[ENTRIES PROVIDED — start]

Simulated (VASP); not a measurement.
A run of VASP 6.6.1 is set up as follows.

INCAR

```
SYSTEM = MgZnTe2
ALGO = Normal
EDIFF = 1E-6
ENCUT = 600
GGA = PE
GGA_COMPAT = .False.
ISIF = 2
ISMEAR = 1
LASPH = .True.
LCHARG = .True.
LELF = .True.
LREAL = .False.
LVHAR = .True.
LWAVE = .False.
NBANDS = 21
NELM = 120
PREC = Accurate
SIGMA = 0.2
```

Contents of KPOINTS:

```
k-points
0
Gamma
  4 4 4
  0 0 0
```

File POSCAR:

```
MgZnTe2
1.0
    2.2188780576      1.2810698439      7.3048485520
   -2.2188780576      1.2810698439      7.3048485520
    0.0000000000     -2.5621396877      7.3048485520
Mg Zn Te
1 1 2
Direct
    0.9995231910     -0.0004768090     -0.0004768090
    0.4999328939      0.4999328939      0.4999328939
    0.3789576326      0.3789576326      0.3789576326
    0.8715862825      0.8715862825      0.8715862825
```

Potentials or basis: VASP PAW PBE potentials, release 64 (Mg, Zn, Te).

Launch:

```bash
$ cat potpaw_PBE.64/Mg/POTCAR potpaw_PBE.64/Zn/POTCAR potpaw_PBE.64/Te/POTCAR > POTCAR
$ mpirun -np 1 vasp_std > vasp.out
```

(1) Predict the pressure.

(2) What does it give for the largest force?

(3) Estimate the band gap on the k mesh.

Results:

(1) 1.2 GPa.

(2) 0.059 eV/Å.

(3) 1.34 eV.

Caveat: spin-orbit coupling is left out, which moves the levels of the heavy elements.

[ENTRIES PROVIDED — finish]

▶ **EXERCISE**
Give back the lines of the data exactly as they are written, from the first line through the line containing "(3) Estimate the band gap on the k mesh.".

▶ **TASK OUTPUT**
Simulated (VASP); not a measurement.
A run of VASP 6.6.1 is set up as follows.

INCAR

```
SYSTEM = MgZnTe2
ALGO = Normal
EDIFF = 1E-6
ENCUT = 600
GGA = PE
GGA_COMPAT = .False.
ISIF = 2
ISMEAR = 1
LASPH = .True.
LCHARG = .True.
LELF = .True.
LREAL = .False.
LVHAR = .True.
LWAVE = .False.
NBANDS = 21
NELM = 120
PREC = Accurate
SIGMA = 0.2
```

Contents of KPOINTS:

```
k-points
0
Gamma
  4 4 4
  0 0 0
```

File POSCAR:

```
MgZnTe2
1.0
    2.2188780576      1.2810698439      7.3048485520
   -2.2188780576      1.2810698439      7.3048485520
    0.0000000000     -2.5621396877      7.3048485520
Mg Zn Te
1 1 2
Direct
    0.9995231910     -0.0004768090     -0.0004768090
    0.4999328939      0.4999328939      0.4999328939
    0.3789576326      0.3789576326      0.3789576326
    0.8715862825      0.8715862825      0.8715862825
```

Potentials or basis: VASP PAW PBE potentials, release 64 (Mg, Zn, Te).

Launch:

```bash
$ cat potpaw_PBE.64/Mg/POTCAR potpaw_PBE.64/Zn/POTCAR potpaw_PBE.64/Te/POTCAR > POTCAR
$ mpirun -np 1 vasp_std > vasp.out
```

(1) Predict the pressure.

(2) What does it give for the largest force?

(3) Estimate the band gap on the k mesh.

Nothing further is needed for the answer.